Brief: Write out the listing below again, precisely as it is given.

Entries supplied:

§ §

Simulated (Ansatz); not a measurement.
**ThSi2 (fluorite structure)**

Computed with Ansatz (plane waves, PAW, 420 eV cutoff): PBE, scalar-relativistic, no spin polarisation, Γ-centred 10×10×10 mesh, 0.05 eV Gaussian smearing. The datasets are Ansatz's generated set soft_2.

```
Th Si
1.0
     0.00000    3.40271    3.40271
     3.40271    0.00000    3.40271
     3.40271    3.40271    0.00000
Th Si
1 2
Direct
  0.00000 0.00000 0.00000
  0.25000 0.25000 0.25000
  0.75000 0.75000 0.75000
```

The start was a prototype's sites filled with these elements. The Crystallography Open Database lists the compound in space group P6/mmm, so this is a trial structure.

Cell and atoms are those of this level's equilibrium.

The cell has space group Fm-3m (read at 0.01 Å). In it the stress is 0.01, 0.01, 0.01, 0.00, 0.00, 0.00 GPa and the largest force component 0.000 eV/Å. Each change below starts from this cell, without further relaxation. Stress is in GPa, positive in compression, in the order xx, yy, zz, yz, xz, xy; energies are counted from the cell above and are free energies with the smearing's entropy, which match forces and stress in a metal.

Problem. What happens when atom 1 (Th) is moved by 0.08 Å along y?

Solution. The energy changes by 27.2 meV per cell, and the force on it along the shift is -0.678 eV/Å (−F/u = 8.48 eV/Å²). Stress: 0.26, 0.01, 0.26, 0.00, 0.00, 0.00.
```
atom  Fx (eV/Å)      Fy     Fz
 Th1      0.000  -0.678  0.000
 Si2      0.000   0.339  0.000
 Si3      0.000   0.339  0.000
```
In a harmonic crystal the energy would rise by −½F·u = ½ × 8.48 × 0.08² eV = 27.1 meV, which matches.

§ §

Task response:
Simulated (Ansatz); not a measurement.
**ThSi2 (fluorite structure)**

Computed with Ansatz (plane waves, PAW, 420 eV cutoff): PBE, scalar-relativistic, no spin polarisation, Γ-centred 10×10×10 mesh, 0.05 eV Gaussian smearing. The datasets are Ansatz's generated set soft_2.

```
Th Si
1.0
     0.00000    3.40271    3.40271
     3.40271    0.00000    3.40271
     3.40271    3.40271    0.00000
Th Si
1 2
Direct
  0.00000 0.00000 0.00000
  0.25000 0.25000 0.25000
  0.75000 0.75000 0.75000
```

The start was a prototype's sites filled with these elements. The Crystallography Open Database lists the compound in space group P6/mmm, so this is a trial structure.

Cell and atoms are those of this level's equilibrium.

The cell has space group Fm-3m (read at 0.01 Å). In it the stress is 0.01, 0.01, 0.01, 0.00, 0.00, 0.00 GPa and the largest force component 0.000 eV/Å. Each change below starts from this cell, without further relaxation. Stress is in GPa, positive in compression, in the order xx, yy, zz, yz, xz, xy; energies are counted from the cell above and are free energies with the smearing's entropy, which match forces and stress in a metal.

Problem. What happens when atom 1 (Th) is moved by 0.08 Å along y?

Solution. The energy changes by 27.2 meV per cell, and the force on it along the shift is -0.678 eV/Å (−F/u = 8.48 eV/Å²). Stress: 0.26, 0.01, 0.26, 0.00, 0.00, 0.00.
```
atom  Fx (eV/Å)      Fy     Fz
 Th1      0.000  -0.678  0.000
 Si2      0.000   0.339  0.000
 Si3      0.000   0.339  0.000
```
In a harmonic crystal the energy would rise by −½F·u = ½ × 8.48 × 0.08² eV = 27.1 meV, which matches.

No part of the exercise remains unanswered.